■ ■ ■

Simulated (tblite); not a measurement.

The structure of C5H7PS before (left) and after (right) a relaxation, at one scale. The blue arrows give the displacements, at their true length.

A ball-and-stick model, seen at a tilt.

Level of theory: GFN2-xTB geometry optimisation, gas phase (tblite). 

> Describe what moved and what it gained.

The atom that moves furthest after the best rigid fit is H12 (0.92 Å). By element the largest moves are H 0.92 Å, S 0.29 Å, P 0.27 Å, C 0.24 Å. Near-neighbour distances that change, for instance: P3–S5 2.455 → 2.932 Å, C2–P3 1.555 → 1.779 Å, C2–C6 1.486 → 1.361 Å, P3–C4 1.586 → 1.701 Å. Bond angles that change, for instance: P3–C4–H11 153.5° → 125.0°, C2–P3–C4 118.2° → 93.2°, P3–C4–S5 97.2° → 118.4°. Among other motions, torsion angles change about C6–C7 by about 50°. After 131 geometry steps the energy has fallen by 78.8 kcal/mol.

■ ■ ■

ACTIVITY:
Restate word for word the lines of the data above, starting at the line containing "A ball-and-stick model, seen at a tilt." and ending at the line containing "what it gained.", both included, and nothing more.

TASK OUTPUT:
A ball-and-stick model, seen at a tilt.

Level of theory: GFN2-xTB geometry optimisation, gas phase (tblite). 

> Describe what moved and what it gained.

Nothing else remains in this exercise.